◆ ◆ ◆ ◆

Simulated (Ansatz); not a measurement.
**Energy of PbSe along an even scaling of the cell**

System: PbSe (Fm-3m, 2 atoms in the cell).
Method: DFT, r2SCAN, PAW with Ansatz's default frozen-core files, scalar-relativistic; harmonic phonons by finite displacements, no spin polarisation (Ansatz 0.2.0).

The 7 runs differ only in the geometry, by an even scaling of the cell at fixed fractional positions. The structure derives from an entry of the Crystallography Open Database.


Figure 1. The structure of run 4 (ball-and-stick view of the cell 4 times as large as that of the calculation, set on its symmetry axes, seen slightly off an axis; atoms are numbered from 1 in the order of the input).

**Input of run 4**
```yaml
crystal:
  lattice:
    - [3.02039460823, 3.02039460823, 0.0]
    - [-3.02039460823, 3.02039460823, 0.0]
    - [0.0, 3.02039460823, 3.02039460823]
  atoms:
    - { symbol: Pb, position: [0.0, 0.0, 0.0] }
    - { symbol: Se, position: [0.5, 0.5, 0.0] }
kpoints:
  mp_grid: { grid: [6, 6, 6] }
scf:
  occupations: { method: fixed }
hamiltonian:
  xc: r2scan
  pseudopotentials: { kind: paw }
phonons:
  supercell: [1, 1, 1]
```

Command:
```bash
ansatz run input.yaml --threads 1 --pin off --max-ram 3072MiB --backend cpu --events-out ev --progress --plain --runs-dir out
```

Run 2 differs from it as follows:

◆ ◆ ◆ ◆

(Work order) Repeat the listing above exactly, every line of it.

(Task response)
Simulated (Ansatz); not a measurement.
**Energy of PbSe along an even scaling of the cell**

System: PbSe (Fm-3m, 2 atoms in the cell).
Method: DFT, r2SCAN, PAW with Ansatz's default frozen-core files, scalar-relativistic; harmonic phonons by finite displacements, no spin polarisation (Ansatz 0.2.0).

The 7 runs differ only in the geometry, by an even scaling of the cell at fixed fractional positions. The structure derives from an entry of the Crystallography Open Database.


Figure 1. The structure of run 4 (ball-and-stick view of the cell 4 times as large as that of the calculation, set on its symmetry axes, seen slightly off an axis; atoms are numbered from 1 in the order of the input).

**Input of run 4**
```yaml
crystal:
  lattice:
    - [3.02039460823, 3.02039460823, 0.0]
    - [-3.02039460823, 3.02039460823, 0.0]
    - [0.0, 3.02039460823, 3.02039460823]
  atoms:
    - { symbol: Pb, position: [0.0, 0.0, 0.0] }
    - { symbol: Se, position: [0.5, 0.5, 0.0] }
kpoints:
  mp_grid: { grid: [6, 6, 6] }
scf:
  occupations: { method: fixed }
hamiltonian:
  xc: r2scan
  pseudopotentials: { kind: paw }
phonons:
  supercell: [1, 1, 1]
```

Command:
```bash
ansatz run input.yaml --threads 1 --pin off --max-ram 3072MiB --backend cpu --events-out ev --progress --plain --runs-dir out
```

Run 2 differs from it as follows:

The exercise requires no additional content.